Requirement = Going down the data below, set down exactly the line with "Calculations: PBEsol in" and each line after it through the line with "Whether these cells"; no other lines.

== Information given

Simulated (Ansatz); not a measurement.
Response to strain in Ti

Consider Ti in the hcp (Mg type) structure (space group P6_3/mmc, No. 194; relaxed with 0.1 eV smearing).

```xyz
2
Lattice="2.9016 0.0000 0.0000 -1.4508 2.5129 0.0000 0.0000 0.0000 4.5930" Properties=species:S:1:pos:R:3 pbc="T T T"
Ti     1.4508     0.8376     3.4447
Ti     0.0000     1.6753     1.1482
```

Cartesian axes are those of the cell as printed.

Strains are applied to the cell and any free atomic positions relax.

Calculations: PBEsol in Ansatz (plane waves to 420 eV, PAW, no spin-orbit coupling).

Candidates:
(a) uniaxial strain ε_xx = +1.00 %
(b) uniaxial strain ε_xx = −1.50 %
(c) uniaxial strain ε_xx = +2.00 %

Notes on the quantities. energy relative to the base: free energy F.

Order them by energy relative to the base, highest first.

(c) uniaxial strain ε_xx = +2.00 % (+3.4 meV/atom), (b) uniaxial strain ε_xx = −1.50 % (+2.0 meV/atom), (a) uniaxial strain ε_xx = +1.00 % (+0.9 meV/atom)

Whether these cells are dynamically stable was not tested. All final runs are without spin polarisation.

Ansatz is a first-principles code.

====

Your response =
Calculations: PBEsol in Ansatz (plane waves to 420 eV, PAW, no spin-orbit coupling).

Candidates:
(a) uniaxial strain ε_xx = +1.00 %
(b) uniaxial strain ε_xx = −1.50 %
(c) uniaxial strain ε_xx = +2.00 %

Notes on the quantities. energy relative to the base: free energy F.

Order them by energy relative to the base, highest first.

(c) uniaxial strain ε_xx = +2.00 % (+3.4 meV/atom), (b) uniaxial strain ε_xx = −1.50 % (+2.0 meV/atom), (a) uniaxial strain ε_xx = +1.00 % (+0.9 meV/atom)

Whether these cells are dynamically stable was not tested. All final runs are without spin polarisation.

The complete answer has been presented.